╔══

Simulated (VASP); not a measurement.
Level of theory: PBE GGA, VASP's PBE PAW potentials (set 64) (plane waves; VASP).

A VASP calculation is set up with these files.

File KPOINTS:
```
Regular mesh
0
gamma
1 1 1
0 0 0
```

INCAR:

╚══

REQUIRED ACTION:
Output each line of the records above exactly.

REPLY:
Simulated (VASP); not a measurement.
Level of theory: PBE GGA, VASP's PBE PAW potentials (set 64) (plane waves; VASP).

A VASP calculation is set up with these files.

File KPOINTS:
```
Regular mesh
0
gamma
1 1 1
0 0 0
```

INCAR:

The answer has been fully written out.